Activity
Return precisely the opening lines of the listing below, ending with the line that contains "25.257 | 3.76 |".

* * * *
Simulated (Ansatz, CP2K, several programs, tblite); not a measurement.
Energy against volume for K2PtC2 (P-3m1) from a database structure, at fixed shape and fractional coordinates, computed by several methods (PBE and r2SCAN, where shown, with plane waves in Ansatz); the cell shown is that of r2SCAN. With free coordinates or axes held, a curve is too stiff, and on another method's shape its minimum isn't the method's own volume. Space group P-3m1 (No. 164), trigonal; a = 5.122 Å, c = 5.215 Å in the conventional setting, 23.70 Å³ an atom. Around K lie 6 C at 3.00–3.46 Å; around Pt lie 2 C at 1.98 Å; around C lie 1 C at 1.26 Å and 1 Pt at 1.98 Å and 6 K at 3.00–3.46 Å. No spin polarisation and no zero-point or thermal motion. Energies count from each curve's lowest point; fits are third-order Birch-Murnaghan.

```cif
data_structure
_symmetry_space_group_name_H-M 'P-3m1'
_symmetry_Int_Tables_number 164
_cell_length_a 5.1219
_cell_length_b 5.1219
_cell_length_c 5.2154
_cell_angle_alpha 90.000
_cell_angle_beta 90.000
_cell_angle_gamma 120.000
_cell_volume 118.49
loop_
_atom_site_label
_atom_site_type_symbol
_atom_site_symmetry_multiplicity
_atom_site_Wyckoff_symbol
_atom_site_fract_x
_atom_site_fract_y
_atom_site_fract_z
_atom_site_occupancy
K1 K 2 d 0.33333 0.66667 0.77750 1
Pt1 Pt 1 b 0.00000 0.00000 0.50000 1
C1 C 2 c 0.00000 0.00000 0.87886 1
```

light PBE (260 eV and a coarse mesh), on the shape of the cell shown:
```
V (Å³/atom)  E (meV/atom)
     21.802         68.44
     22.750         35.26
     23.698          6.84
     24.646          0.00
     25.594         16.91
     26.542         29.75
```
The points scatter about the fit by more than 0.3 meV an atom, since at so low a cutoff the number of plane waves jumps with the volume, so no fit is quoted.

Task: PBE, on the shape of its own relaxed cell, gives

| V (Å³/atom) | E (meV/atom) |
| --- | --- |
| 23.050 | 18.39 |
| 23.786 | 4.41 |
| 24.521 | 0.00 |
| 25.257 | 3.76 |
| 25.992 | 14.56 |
* * * *

Task output
Simulated (Ansatz, CP2K, several programs, tblite); not a measurement.
Energy against volume for K2PtC2 (P-3m1) from a database structure, at fixed shape and fractional coordinates, computed by several methods (PBE and r2SCAN, where shown, with plane waves in Ansatz); the cell shown is that of r2SCAN. With free coordinates or axes held, a curve is too stiff, and on another method's shape its minimum isn't the method's own volume. Space group P-3m1 (No. 164), trigonal; a = 5.122 Å, c = 5.215 Å in the conventional setting, 23.70 Å³ an atom. Around K lie 6 C at 3.00–3.46 Å; around Pt lie 2 C at 1.98 Å; around C lie 1 C at 1.26 Å and 1 Pt at 1.98 Å and 6 K at 3.00–3.46 Å. No spin polarisation and no zero-point or thermal motion. Energies count from each curve's lowest point; fits are third-order Birch-Murnaghan.

```cif
data_structure
_symmetry_space_group_name_H-M 'P-3m1'
_symmetry_Int_Tables_number 164
_cell_length_a 5.1219
_cell_length_b 5.1219
_cell_length_c 5.2154
_cell_angle_alpha 90.000
_cell_angle_beta 90.000
_cell_angle_gamma 120.000
_cell_volume 118.49
loop_
_atom_site_label
_atom_site_type_symbol
_atom_site_symmetry_multiplicity
_atom_site_Wyckoff_symbol
_atom_site_fract_x
_atom_site_fract_y
_atom_site_fract_z
_atom_site_occupancy
K1 K 2 d 0.33333 0.66667 0.77750 1
Pt1 Pt 1 b 0.00000 0.00000 0.50000 1
C1 C 2 c 0.00000 0.00000 0.87886 1
```

light PBE (260 eV and a coarse mesh), on the shape of the cell shown:
```
V (Å³/atom)  E (meV/atom)
     21.802         68.44
     22.750         35.26
     23.698          6.84
     24.646          0.00
     25.594         16.91
     26.542         29.75
```
The points scatter about the fit by more than 0.3 meV an atom, since at so low a cutoff the number of plane waves jumps with the volume, so no fit is quoted.

Task: PBE, on the shape of its own relaxed cell, gives

| V (Å³/atom) | E (meV/atom) |
| --- | --- |
| 23.050 | 18.39 |
| 23.786 | 4.41 |
| 24.521 | 0.00 |
| 25.257 | 3.76 |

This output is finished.